Exercise »
Only the records, repeated exactly, should make up the response.

Data »
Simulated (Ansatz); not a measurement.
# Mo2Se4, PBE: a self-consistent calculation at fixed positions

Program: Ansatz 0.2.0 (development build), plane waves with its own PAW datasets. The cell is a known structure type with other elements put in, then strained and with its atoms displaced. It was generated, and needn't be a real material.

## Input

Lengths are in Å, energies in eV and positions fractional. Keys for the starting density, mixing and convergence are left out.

Task response »
Simulated (Ansatz); not a measurement.
# Mo2Se4, PBE: a self-consistent calculation at fixed positions

Program: Ansatz 0.2.0 (development build), plane waves with its own PAW datasets. The cell is a known structure type with other elements put in, then strained and with its atoms displaced. It was generated, and needn't be a real material.

## Input

Lengths are in Å, energies in eV and positions fractional. Keys for the starting density, mixing and convergence are left out.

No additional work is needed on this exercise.